Below are some records. Return exactly the lines from the one containing "The cell is COD" through the one containing "B. volume scaled by 1.04", both included, and only those.

───── Data to examine ─────

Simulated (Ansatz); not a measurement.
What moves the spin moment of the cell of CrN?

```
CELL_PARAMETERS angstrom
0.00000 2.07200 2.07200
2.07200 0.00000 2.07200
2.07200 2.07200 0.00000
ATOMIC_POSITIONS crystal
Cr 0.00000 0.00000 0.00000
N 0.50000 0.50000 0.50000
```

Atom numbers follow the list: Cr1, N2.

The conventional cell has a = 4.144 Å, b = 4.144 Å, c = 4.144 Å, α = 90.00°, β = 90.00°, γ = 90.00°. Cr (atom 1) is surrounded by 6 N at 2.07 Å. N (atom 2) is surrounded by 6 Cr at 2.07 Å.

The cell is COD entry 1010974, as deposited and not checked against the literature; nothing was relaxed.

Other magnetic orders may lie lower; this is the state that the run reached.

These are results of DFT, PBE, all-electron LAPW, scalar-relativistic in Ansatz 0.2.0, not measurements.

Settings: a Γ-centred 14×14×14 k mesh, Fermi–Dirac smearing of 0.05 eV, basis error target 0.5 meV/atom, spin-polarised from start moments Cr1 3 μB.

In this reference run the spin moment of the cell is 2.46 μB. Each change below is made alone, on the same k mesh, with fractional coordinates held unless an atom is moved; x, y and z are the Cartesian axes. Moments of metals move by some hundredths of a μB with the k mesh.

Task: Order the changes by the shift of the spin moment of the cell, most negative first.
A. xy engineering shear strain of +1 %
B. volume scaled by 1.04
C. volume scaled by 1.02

─────

* [Task response]:
The cell is COD entry 1010974, as deposited and not checked against the literature; nothing was relaxed.

Other magnetic orders may lie lower; this is the state that the run reached.

These are results of DFT, PBE, all-electron LAPW, scalar-relativistic in Ansatz 0.2.0, not measurements.

Settings: a Γ-centred 14×14×14 k mesh, Fermi–Dirac smearing of 0.05 eV, basis error target 0.5 meV/atom, spin-polarised from start moments Cr1 3 μB.

In this reference run the spin moment of the cell is 2.46 μB. Each change below is made alone, on the same k mesh, with fractional coordinates held unless an atom is moved; x, y and z are the Cartesian axes. Moments of metals move by some hundredths of a μB with the k mesh.

Task: Order the changes by the shift of the spin moment of the cell, most negative first.
A. xy engineering shear strain of +1 %
B. volume scaled by 1.04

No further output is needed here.